In the records that follow, the lines from the one containing "Pair of molecules, SMILES" to the one containing "Question: Give the", inclusive, are to be given again exactly.

> **DATA TO EXAMINE**
▬▬▬▬▬▬

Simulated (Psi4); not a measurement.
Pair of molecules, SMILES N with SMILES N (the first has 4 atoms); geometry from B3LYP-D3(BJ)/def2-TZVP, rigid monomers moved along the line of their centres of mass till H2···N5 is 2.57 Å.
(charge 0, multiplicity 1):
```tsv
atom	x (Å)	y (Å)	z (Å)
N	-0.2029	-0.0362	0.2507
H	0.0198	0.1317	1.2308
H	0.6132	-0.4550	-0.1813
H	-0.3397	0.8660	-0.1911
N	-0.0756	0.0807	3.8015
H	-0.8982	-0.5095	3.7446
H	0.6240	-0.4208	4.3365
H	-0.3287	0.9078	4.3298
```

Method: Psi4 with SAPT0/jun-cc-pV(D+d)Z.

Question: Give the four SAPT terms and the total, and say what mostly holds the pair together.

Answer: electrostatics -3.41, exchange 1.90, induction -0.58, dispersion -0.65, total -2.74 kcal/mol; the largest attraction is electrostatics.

▬▬▬▬▬▬

> **TASK ANSWER**
Pair of molecules, SMILES N with SMILES N (the first has 4 atoms); geometry from B3LYP-D3(BJ)/def2-TZVP, rigid monomers moved along the line of their centres of mass till H2···N5 is 2.57 Å.
(charge 0, multiplicity 1):
```tsv
atom	x (Å)	y (Å)	z (Å)
N	-0.2029	-0.0362	0.2507
H	0.0198	0.1317	1.2308
H	0.6132	-0.4550	-0.1813
H	-0.3397	0.8660	-0.1911
N	-0.0756	0.0807	3.8015
H	-0.8982	-0.5095	3.7446
H	0.6240	-0.4208	4.3365
H	-0.3287	0.9078	4.3298
```

Method: Psi4 with SAPT0/jun-cc-pV(D+d)Z.

Question: Give the four SAPT terms and the total, and say what mostly holds the pair together.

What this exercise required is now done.